----------

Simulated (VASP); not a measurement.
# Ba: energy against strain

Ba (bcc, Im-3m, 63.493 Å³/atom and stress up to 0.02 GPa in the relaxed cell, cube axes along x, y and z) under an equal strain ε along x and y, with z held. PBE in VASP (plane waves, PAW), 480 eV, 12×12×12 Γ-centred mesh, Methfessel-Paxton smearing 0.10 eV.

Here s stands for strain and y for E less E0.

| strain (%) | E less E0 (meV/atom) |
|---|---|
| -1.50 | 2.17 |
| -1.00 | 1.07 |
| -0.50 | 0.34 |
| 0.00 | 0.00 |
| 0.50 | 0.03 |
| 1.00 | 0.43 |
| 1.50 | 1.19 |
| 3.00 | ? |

----------

> [WORK INSTRUCTION] Give back exactly the lines of the listing, starting with the first and ending with the one bearing "1.50 | 1.19 |". Add no other lines.

> [WRITTEN REPLY]
Simulated (VASP); not a measurement.
# Ba: energy against strain

Ba (bcc, Im-3m, 63.493 Å³/atom and stress up to 0.02 GPa in the relaxed cell, cube axes along x, y and z) under an equal strain ε along x and y, with z held. PBE in VASP (plane waves, PAW), 480 eV, 12×12×12 Γ-centred mesh, Methfessel-Paxton smearing 0.10 eV.

Here s stands for strain and y for E less E0.

| strain (%) | E less E0 (meV/atom) |
|---|---|
| -1.50 | 2.17 |
| -1.00 | 1.07 |
| -0.50 | 0.34 |
| 0.00 | 0.00 |
| 0.50 | 0.03 |
| 1.00 | 0.43 |
| 1.50 | 1.19 |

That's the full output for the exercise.